> Dataset records:
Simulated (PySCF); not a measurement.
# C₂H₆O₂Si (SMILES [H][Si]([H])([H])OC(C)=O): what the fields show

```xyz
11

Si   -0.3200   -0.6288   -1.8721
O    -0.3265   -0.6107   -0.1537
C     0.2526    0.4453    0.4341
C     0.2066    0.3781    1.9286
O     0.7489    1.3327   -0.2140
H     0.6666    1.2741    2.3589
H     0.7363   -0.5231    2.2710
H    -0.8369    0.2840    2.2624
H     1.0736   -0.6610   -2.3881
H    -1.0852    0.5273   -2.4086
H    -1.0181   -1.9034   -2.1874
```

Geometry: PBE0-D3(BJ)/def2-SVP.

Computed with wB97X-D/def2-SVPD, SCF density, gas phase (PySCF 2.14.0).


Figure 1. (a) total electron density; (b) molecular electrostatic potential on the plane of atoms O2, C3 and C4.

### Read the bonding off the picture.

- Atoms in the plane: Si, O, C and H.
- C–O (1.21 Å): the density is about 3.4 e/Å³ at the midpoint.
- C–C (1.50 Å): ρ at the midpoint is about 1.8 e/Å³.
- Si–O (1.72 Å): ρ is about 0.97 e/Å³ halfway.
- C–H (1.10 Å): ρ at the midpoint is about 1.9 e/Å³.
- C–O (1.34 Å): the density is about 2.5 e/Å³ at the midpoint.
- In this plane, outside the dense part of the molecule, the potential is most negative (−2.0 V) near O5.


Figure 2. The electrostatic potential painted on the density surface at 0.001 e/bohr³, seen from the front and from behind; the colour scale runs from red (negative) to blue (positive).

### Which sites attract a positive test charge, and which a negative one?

> Required action: Transcribe all of the data exactly, leaving no line out.

> Written solution:
Simulated (PySCF); not a measurement.
# C₂H₆O₂Si (SMILES [H][Si]([H])([H])OC(C)=O): what the fields show

```xyz
11

Si   -0.3200   -0.6288   -1.8721
O    -0.3265   -0.6107   -0.1537
C     0.2526    0.4453    0.4341
C     0.2066    0.3781    1.9286
O     0.7489    1.3327   -0.2140
H     0.6666    1.2741    2.3589
H     0.7363   -0.5231    2.2710
H    -0.8369    0.2840    2.2624
H     1.0736   -0.6610   -2.3881
H    -1.0852    0.5273   -2.4086
H    -1.0181   -1.9034   -2.1874
```

Geometry: PBE0-D3(BJ)/def2-SVP.

Computed with wB97X-D/def2-SVPD, SCF density, gas phase (PySCF 2.14.0).


Figure 1. (a) total electron density; (b) molecular electrostatic potential on the plane of atoms O2, C3 and C4.

### Read the bonding off the picture.

- Atoms in the plane: Si, O, C and H.
- C–O (1.21 Å): the density is about 3.4 e/Å³ at the midpoint.
- C–C (1.50 Å): ρ at the midpoint is about 1.8 e/Å³.
- Si–O (1.72 Å): ρ is about 0.97 e/Å³ halfway.
- C–H (1.10 Å): ρ at the midpoint is about 1.9 e/Å³.
- C–O (1.34 Å): the density is about 2.5 e/Å³ at the midpoint.
- In this plane, outside the dense part of the molecule, the potential is most negative (−2.0 V) near O5.


Figure 2. The electrostatic potential painted on the density surface at 0.001 e/bohr³, seen from the front and from behind; the colour scale runs from red (negative) to blue (positive).

### Which sites attract a positive test charge, and which a negative one?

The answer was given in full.